Brief >> Print the first line of the records below and every line after it, up to and including the line with "The first (ABINIT, G0W0". Print nothing else.

Excerpted records >>
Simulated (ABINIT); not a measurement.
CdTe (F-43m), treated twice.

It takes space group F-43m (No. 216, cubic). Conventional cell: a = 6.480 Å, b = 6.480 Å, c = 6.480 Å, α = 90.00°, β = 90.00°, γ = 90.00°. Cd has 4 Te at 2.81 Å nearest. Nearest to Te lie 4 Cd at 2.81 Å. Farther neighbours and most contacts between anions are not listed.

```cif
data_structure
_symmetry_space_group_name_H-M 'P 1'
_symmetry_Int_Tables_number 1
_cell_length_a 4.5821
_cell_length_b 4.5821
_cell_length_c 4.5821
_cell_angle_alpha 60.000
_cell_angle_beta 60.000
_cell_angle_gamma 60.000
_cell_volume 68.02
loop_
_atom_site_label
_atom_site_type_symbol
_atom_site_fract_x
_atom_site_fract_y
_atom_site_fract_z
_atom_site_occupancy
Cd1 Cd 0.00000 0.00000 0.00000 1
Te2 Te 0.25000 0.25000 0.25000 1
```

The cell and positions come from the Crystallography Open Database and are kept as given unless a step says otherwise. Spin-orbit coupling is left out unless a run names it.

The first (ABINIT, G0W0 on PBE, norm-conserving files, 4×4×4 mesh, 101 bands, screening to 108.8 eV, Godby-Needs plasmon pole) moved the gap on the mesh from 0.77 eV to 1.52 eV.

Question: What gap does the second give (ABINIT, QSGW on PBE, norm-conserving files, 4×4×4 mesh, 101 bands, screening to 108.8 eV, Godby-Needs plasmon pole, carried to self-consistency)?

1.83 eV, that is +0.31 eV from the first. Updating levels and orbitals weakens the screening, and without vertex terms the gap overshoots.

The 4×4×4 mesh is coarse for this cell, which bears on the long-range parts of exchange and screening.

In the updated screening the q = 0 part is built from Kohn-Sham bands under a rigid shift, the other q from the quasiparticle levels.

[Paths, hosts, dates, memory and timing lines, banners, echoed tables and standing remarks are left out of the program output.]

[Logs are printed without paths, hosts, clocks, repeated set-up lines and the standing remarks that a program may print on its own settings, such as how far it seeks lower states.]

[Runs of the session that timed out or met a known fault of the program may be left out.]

Expected answer >>
Simulated (ABINIT); not a measurement.
CdTe (F-43m), treated twice.

It takes space group F-43m (No. 216, cubic). Conventional cell: a = 6.480 Å, b = 6.480 Å, c = 6.480 Å, α = 90.00°, β = 90.00°, γ = 90.00°. Cd has 4 Te at 2.81 Å nearest. Nearest to Te lie 4 Cd at 2.81 Å. Farther neighbours and most contacts between anions are not listed.

```cif
data_structure
_symmetry_space_group_name_H-M 'P 1'
_symmetry_Int_Tables_number 1
_cell_length_a 4.5821
_cell_length_b 4.5821
_cell_length_c 4.5821
_cell_angle_alpha 60.000
_cell_angle_beta 60.000
_cell_angle_gamma 60.000
_cell_volume 68.02
loop_
_atom_site_label
_atom_site_type_symbol
_atom_site_fract_x
_atom_site_fract_y
_atom_site_fract_z
_atom_site_occupancy
Cd1 Cd 0.00000 0.00000 0.00000 1
Te2 Te 0.25000 0.25000 0.25000 1
```

The cell and positions come from the Crystallography Open Database and are kept as given unless a step says otherwise. Spin-orbit coupling is left out unless a run names it.

The first (ABINIT, G0W0 on PBE, norm-conserving files, 4×4×4 mesh, 101 bands, screening to 108.8 eV, Godby-Needs plasmon pole) moved the gap on the mesh from 0.77 eV to 1.52 eV.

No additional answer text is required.